• **INFORMATION GIVEN**:
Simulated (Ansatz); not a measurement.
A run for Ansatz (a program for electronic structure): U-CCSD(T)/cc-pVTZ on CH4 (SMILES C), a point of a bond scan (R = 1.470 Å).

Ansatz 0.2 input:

• **ACTIVITY**: Repeat word for word every line from the start of the entries to the line holding "A run for Ansatz", inclusive, and nothing else.

• **WRITTEN ANSWER**:
Simulated (Ansatz); not a measurement.
A run for Ansatz (a program for electronic structure): U-CCSD(T)/cc-pVTZ on CH4 (SMILES C), a point of a bond scan (R = 1.470 Å).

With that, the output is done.